**DATA EXTRACT:**
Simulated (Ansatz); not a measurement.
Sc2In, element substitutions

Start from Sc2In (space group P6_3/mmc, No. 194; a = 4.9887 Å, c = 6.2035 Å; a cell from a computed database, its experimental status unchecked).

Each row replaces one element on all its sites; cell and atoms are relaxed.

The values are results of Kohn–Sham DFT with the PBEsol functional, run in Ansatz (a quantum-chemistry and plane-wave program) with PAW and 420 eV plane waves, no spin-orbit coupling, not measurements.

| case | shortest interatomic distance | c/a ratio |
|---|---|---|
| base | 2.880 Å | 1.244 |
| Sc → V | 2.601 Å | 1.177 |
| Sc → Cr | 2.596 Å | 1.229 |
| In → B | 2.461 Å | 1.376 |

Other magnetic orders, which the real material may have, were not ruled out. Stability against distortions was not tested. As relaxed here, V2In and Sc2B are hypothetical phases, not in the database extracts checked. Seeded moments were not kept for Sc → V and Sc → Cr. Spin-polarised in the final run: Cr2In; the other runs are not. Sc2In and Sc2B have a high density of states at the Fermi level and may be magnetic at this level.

**REQUIREMENT:** Recopy all of the records verbatim.

**YOUR SOLUTION:**
Simulated (Ansatz); not a measurement.
Sc2In, element substitutions

Start from Sc2In (space group P6_3/mmc, No. 194; a = 4.9887 Å, c = 6.2035 Å; a cell from a computed database, its experimental status unchecked).

Each row replaces one element on all its sites; cell and atoms are relaxed.

The values are results of Kohn–Sham DFT with the PBEsol functional, run in Ansatz (a quantum-chemistry and plane-wave program) with PAW and 420 eV plane waves, no spin-orbit coupling, not measurements.

| case | shortest interatomic distance | c/a ratio |
|---|---|---|
| base | 2.880 Å | 1.244 |
| Sc → V | 2.601 Å | 1.177 |
| Sc → Cr | 2.596 Å | 1.229 |
| In → B | 2.461 Å | 1.376 |

Other magnetic orders, which the real material may have, were not ruled out. Stability against distortions was not tested. As relaxed here, V2In and Sc2B are hypothetical phases, not in the database extracts checked. Seeded moments were not kept for Sc → V and Sc → Cr. Spin-polarised in the final run: Cr2In; the other runs are not. Sc2In and Sc2B have a high density of states at the Fermi level and may be magnetic at this level.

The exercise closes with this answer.